__WORK REQUEST__. Copy the listing below line for line, from its opening line to the one with "This is a relaxation", both included; stop there.

__DATA PROVIDED__.
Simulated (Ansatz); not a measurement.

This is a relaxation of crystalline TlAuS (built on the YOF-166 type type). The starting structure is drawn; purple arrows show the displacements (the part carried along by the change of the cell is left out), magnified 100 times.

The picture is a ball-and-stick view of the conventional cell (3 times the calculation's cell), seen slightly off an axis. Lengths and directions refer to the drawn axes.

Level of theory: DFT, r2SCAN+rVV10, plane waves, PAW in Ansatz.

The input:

__TASK RESULT__.
Simulated (Ansatz); not a measurement.

This is a relaxation of crystalline TlAuS (built on the YOF-166 type type). The starting structure is drawn; purple arrows show the displacements (the part carried along by the change of the cell is left out), magnified 100 times.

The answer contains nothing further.